*Supplied material*
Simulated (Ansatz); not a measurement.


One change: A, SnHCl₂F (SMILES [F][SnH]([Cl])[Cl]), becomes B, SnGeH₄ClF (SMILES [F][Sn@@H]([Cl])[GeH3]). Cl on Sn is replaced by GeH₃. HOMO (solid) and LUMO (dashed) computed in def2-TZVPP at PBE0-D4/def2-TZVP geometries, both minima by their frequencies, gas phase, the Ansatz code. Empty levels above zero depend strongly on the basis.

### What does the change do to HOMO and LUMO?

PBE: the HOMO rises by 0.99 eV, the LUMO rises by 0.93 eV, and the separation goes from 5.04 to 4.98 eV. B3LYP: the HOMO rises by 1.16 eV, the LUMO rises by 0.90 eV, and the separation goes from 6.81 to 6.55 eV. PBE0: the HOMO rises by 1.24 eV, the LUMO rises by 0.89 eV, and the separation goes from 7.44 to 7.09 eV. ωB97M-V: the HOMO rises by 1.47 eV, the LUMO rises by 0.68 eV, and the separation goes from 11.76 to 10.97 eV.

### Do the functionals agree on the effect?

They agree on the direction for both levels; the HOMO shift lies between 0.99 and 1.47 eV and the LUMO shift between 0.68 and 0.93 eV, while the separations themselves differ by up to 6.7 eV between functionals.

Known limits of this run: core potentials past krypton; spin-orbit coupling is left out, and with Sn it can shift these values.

*Brief*
Begin at the line that has "PBE: the HOMO" in the entries above; stop after the line that has "They agree on". Transcribe exactly those lines and no others.

*Answer box*
PBE: the HOMO rises by 0.99 eV, the LUMO rises by 0.93 eV, and the separation goes from 5.04 to 4.98 eV. B3LYP: the HOMO rises by 1.16 eV, the LUMO rises by 0.90 eV, and the separation goes from 6.81 to 6.55 eV. PBE0: the HOMO rises by 1.24 eV, the LUMO rises by 0.89 eV, and the separation goes from 7.44 to 7.09 eV. ωB97M-V: the HOMO rises by 1.47 eV, the LUMO rises by 0.68 eV, and the separation goes from 11.76 to 10.97 eV.

### Do the functionals agree on the effect?

They agree on the direction for both levels; the HOMO shift lies between 0.99 and 1.47 eV and the LUMO shift between 0.68 and 0.93 eV, while the separations themselves differ by up to 6.7 eV between functionals.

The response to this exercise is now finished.